START DATASET EXCERPTS

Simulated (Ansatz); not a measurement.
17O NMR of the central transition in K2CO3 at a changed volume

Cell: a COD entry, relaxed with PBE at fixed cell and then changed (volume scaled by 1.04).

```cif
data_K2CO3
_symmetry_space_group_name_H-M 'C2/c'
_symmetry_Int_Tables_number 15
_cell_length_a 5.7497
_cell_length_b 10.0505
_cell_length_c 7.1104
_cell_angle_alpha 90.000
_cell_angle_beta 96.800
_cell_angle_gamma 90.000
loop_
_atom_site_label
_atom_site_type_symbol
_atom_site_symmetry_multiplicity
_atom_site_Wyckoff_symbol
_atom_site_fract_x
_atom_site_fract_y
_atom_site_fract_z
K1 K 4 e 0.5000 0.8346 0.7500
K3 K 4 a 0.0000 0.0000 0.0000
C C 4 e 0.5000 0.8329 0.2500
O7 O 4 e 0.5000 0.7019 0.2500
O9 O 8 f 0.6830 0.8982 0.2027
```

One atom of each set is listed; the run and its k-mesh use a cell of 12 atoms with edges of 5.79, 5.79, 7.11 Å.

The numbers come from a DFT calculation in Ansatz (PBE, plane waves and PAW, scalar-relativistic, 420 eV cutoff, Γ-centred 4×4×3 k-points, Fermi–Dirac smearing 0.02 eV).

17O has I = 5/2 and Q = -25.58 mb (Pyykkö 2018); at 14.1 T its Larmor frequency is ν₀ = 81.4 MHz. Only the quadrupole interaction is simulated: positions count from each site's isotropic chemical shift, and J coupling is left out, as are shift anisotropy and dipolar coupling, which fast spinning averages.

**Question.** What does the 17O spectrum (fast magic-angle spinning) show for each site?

END DATASET EXCERPTS

WORK REQUEST
Extract the data in full. Keep it word for word.

SOLUTION
Simulated (Ansatz); not a measurement.
17O NMR of the central transition in K2CO3 at a changed volume

Cell: a COD entry, relaxed with PBE at fixed cell and then changed (volume scaled by 1.04).

```cif
data_K2CO3
_symmetry_space_group_name_H-M 'C2/c'
_symmetry_Int_Tables_number 15
_cell_length_a 5.7497
_cell_length_b 10.0505
_cell_length_c 7.1104
_cell_angle_alpha 90.000
_cell_angle_beta 96.800
_cell_angle_gamma 90.000
loop_
_atom_site_label
_atom_site_type_symbol
_atom_site_symmetry_multiplicity
_atom_site_Wyckoff_symbol
_atom_site_fract_x
_atom_site_fract_y
_atom_site_fract_z
K1 K 4 e 0.5000 0.8346 0.7500
K3 K 4 a 0.0000 0.0000 0.0000
C C 4 e 0.5000 0.8329 0.2500
O7 O 4 e 0.5000 0.7019 0.2500
O9 O 8 f 0.6830 0.8982 0.2027
```

One atom of each set is listed; the run and its k-mesh use a cell of 12 atoms with edges of 5.79, 5.79, 7.11 Å.

The numbers come from a DFT calculation in Ansatz (PBE, plane waves and PAW, scalar-relativistic, 420 eV cutoff, Γ-centred 4×4×3 k-points, Fermi–Dirac smearing 0.02 eV).

17O has I = 5/2 and Q = -25.58 mb (Pyykkö 2018); at 14.1 T its Larmor frequency is ν₀ = 81.4 MHz. Only the quadrupole interaction is simulated: positions count from each site's isotropic chemical shift, and J coupling is left out, as are shift anisotropy and dipolar coupling, which fast spinning averages.

**Question.** What does the 17O spectrum (fast magic-angle spinning) show for each site?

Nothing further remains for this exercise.